MATERIAL PROVIDED Block Start

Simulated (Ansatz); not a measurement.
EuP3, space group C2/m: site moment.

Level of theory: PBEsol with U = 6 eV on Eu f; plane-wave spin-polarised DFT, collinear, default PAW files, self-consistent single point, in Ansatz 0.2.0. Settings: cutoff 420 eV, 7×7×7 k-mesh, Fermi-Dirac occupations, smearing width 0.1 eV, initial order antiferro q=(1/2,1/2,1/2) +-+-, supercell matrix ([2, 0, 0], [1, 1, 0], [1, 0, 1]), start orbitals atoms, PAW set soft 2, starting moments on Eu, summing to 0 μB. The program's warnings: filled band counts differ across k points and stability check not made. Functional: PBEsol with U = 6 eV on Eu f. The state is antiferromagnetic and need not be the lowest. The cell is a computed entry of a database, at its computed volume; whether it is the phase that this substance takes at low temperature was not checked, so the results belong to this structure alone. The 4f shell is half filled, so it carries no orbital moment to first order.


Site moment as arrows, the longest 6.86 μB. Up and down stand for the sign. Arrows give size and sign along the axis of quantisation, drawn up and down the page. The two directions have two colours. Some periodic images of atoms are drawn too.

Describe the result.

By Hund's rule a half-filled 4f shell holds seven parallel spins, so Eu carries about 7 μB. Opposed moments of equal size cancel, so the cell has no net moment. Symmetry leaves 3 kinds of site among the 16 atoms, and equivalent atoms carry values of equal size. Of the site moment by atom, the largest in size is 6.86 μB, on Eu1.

MATERIAL PROVIDED Block End

ACTION ITEM
Copy the full listing verbatim.

TASK ANSWER
Simulated (Ansatz); not a measurement.
EuP3, space group C2/m: site moment.

Level of theory: PBEsol with U = 6 eV on Eu f; plane-wave spin-polarised DFT, collinear, default PAW files, self-consistent single point, in Ansatz 0.2.0. Settings: cutoff 420 eV, 7×7×7 k-mesh, Fermi-Dirac occupations, smearing width 0.1 eV, initial order antiferro q=(1/2,1/2,1/2) +-+-, supercell matrix ([2, 0, 0], [1, 1, 0], [1, 0, 1]), start orbitals atoms, PAW set soft 2, starting moments on Eu, summing to 0 μB. The program's warnings: filled band counts differ across k points and stability check not made. Functional: PBEsol with U = 6 eV on Eu f. The state is antiferromagnetic and need not be the lowest. The cell is a computed entry of a database, at its computed volume; whether it is the phase that this substance takes at low temperature was not checked, so the results belong to this structure alone. The 4f shell is half filled, so it carries no orbital moment to first order.


Site moment as arrows, the longest 6.86 μB. Up and down stand for the sign. Arrows give size and sign along the axis of quantisation, drawn up and down the page. The two directions have two colours. Some periodic images of atoms are drawn too.

Describe the result.

By Hund's rule a half-filled 4f shell holds seven parallel spins, so Eu carries about 7 μB. Opposed moments of equal size cancel, so the cell has no net moment. Symmetry leaves 3 kinds of site among the 16 atoms, and equivalent atoms carry values of equal size. Of the site moment by atom, the largest in size is 6.86 μB, on Eu1.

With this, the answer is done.